> **INFORMATION PROVIDED**:
:::::
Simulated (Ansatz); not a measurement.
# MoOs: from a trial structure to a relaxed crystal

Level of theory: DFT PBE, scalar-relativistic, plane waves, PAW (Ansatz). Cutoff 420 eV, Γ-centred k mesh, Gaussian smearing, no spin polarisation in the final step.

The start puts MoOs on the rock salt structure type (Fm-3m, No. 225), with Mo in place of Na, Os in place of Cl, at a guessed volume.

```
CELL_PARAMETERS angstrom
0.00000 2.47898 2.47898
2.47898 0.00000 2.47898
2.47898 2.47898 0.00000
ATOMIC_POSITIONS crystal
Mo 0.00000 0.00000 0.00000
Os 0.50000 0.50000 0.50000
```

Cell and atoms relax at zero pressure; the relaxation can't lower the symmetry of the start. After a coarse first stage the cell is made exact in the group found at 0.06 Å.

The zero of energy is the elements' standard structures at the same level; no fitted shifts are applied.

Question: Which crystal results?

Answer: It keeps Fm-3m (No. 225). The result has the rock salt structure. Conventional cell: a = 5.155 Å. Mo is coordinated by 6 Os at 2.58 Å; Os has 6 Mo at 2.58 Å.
:::::

> **ACTION ITEM**: Exactly repeat the lines running from the top of the listing to the line bearing "Question: Which crystal results?", both of those lines included, and only them.

> **RESPONSE BOX**:
Simulated (Ansatz); not a measurement.
# MoOs: from a trial structure to a relaxed crystal

Level of theory: DFT PBE, scalar-relativistic, plane waves, PAW (Ansatz). Cutoff 420 eV, Γ-centred k mesh, Gaussian smearing, no spin polarisation in the final step.

The start puts MoOs on the rock salt structure type (Fm-3m, No. 225), with Mo in place of Na, Os in place of Cl, at a guessed volume.

```
CELL_PARAMETERS angstrom
0.00000 2.47898 2.47898
2.47898 0.00000 2.47898
2.47898 2.47898 0.00000
ATOMIC_POSITIONS crystal
Mo 0.00000 0.00000 0.00000
Os 0.50000 0.50000 0.50000
```

Cell and atoms relax at zero pressure; the relaxation can't lower the symmetry of the start. After a coarse first stage the cell is made exact in the group found at 0.06 Å.

The zero of energy is the elements' standard structures at the same level; no fitted shifts are applied.

Question: Which crystal results?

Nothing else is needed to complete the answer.